**********

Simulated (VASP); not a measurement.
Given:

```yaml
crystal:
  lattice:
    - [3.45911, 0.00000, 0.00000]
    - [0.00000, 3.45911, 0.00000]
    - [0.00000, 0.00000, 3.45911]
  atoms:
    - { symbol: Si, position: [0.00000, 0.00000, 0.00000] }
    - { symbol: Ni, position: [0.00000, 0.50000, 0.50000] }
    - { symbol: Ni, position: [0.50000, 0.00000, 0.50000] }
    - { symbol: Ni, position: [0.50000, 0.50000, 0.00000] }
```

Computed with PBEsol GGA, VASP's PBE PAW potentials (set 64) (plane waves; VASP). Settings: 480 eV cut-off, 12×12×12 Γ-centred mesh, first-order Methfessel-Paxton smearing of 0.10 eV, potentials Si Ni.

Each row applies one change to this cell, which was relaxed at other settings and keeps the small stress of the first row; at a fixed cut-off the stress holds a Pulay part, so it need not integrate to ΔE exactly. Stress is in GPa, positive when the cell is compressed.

**********

▶ ASSIGNED TASK
The first line of the entries above marks where to begin; repeat each line exactly through the one that contains "Computed with PBEsol", and include that line.

▶ EXERCISE SOLUTION
Simulated (VASP); not a measurement.
Given:

```yaml
crystal:
  lattice:
    - [3.45911, 0.00000, 0.00000]
    - [0.00000, 3.45911, 0.00000]
    - [0.00000, 0.00000, 3.45911]
  atoms:
    - { symbol: Si, position: [0.00000, 0.00000, 0.00000] }
    - { symbol: Ni, position: [0.00000, 0.50000, 0.50000] }
    - { symbol: Ni, position: [0.50000, 0.00000, 0.50000] }
    - { symbol: Ni, position: [0.50000, 0.50000, 0.00000] }
```

Computed with PBEsol GGA, VASP's PBE PAW potentials (set 64) (plane waves; VASP). Settings: 480 eV cut-off, 12×12×12 Γ-centred mesh, first-order Methfessel-Paxton smearing of 0.10 eV, potentials Si Ni.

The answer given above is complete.